> BRIEF: Word for word, retype every record in the listing.

─── EXTRACTED ENTRIES
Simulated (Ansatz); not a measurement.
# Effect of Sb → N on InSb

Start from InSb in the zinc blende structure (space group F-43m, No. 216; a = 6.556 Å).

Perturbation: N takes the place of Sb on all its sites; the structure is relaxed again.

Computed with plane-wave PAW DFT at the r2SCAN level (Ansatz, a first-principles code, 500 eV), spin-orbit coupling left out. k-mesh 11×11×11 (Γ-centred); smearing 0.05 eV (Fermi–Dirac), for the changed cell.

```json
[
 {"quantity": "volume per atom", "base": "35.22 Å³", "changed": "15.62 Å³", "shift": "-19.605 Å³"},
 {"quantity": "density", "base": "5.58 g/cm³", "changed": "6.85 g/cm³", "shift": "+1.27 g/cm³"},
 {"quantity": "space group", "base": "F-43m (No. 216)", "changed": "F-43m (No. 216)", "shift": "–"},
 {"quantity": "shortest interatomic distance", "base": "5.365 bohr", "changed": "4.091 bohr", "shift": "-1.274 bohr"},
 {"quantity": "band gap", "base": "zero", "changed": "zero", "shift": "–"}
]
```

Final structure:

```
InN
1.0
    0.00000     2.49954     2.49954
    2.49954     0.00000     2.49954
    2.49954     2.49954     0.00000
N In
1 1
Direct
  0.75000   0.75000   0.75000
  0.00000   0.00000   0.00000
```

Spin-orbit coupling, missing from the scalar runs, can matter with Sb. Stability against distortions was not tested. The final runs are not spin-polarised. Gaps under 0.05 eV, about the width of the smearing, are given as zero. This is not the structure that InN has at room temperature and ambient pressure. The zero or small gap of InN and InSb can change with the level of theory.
──────

> WORKED SOLUTION:
Simulated (Ansatz); not a measurement.
# Effect of Sb → N on InSb

Start from InSb in the zinc blende structure (space group F-43m, No. 216; a = 6.556 Å).

Perturbation: N takes the place of Sb on all its sites; the structure is relaxed again.

Computed with plane-wave PAW DFT at the r2SCAN level (Ansatz, a first-principles code, 500 eV), spin-orbit coupling left out. k-mesh 11×11×11 (Γ-centred); smearing 0.05 eV (Fermi–Dirac), for the changed cell.

```json
[
 {"quantity": "volume per atom", "base": "35.22 Å³", "changed": "15.62 Å³", "shift": "-19.605 Å³"},
 {"quantity": "density", "base": "5.58 g/cm³", "changed": "6.85 g/cm³", "shift": "+1.27 g/cm³"},
 {"quantity": "space group", "base": "F-43m (No. 216)", "changed": "F-43m (No. 216)", "shift": "–"},
 {"quantity": "shortest interatomic distance", "base": "5.365 bohr", "changed": "4.091 bohr", "shift": "-1.274 bohr"},
 {"quantity": "band gap", "base": "zero", "changed": "zero", "shift": "–"}
]
```

Final structure:

```
InN
1.0
    0.00000     2.49954     2.49954
    2.49954     0.00000     2.49954
    2.49954     2.49954     0.00000
N In
1 1
Direct
  0.75000   0.75000   0.75000
  0.00000   0.00000   0.00000
```

Spin-orbit coupling, missing from the scalar runs, can matter with Sb. Stability against distortions was not tested. The final runs are not spin-polarised. Gaps under 0.05 eV, about the width of the smearing, are given as zero. This is not the structure that InN has at room temperature and ambient pressure. The zero or small gap of InN and InSb can change with the level of theory.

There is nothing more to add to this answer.